» BRIEF
Please write out all of the entries exactly as they appear.

» DATA SHOWN
======
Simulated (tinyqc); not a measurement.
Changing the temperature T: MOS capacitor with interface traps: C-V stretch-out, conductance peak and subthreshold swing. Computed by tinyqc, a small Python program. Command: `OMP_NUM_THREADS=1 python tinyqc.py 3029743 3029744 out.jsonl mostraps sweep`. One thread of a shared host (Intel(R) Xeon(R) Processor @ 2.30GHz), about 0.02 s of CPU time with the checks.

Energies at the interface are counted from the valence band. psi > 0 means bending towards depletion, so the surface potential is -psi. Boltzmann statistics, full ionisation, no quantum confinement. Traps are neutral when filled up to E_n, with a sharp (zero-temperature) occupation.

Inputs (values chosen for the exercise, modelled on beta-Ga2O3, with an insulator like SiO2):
======

» SOLUTION
Simulated (tinyqc); not a measurement.
Changing the temperature T: MOS capacitor with interface traps: C-V stretch-out, conductance peak and subthreshold swing. Computed by tinyqc, a small Python program. Command: `OMP_NUM_THREADS=1 python tinyqc.py 3029743 3029744 out.jsonl mostraps sweep`. One thread of a shared host (Intel(R) Xeon(R) Processor @ 2.30GHz), about 0.02 s of CPU time with the checks.

Energies at the interface are counted from the valence band. psi > 0 means bending towards depletion, so the surface potential is -psi. Boltzmann statistics, full ionisation, no quantum confinement. Traps are neutral when filled up to E_n, with a sharp (zero-temperature) occupation.

Inputs (values chosen for the exercise, modelled on beta-Ga2O3, with an insulator like SiO2):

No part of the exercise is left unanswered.